§ WORK ORDER: One range is to be output from the listing below, exactly as written: the line with "worked out: Mo2W**" to the line with "All energies are", both kept.

§ EXTRACTED RECORDS:
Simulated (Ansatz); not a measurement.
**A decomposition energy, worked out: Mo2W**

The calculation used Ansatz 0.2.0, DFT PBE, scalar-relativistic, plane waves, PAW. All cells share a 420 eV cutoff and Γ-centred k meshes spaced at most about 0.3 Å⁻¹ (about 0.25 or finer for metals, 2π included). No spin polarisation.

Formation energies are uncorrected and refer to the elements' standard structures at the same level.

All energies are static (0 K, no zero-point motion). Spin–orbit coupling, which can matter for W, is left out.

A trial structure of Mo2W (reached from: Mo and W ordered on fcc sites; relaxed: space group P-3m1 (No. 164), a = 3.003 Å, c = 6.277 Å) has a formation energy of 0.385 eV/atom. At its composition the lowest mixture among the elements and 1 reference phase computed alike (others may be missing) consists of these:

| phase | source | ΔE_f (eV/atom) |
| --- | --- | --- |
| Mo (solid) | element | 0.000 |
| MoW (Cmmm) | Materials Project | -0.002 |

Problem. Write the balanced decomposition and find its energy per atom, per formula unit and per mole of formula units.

§ YOUR RESPONSE:
**A decomposition energy, worked out: Mo2W**

The calculation used Ansatz 0.2.0, DFT PBE, scalar-relativistic, plane waves, PAW. All cells share a 420 eV cutoff and Γ-centred k meshes spaced at most about 0.3 Å⁻¹ (about 0.25 or finer for metals, 2π included). No spin polarisation.

Formation energies are uncorrected and refer to the elements' standard structures at the same level.

All energies are static (0 K, no zero-point motion). Spin–orbit coupling, which can matter for W, is left out.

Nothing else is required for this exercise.